#### Records supplied
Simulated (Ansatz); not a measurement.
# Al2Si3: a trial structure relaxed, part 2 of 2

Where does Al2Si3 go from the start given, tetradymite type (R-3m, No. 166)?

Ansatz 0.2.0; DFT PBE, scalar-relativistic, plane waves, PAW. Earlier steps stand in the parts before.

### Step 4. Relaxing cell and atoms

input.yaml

#### Required action
Without leaving anything out, output all of the data above exactly.

#### Response box
Simulated (Ansatz); not a measurement.
# Al2Si3: a trial structure relaxed, part 2 of 2

Where does Al2Si3 go from the start given, tetradymite type (R-3m, No. 166)?

Ansatz 0.2.0; DFT PBE, scalar-relativistic, plane waves, PAW. Earlier steps stand in the parts before.

### Step 4. Relaxing cell and atoms

input.yaml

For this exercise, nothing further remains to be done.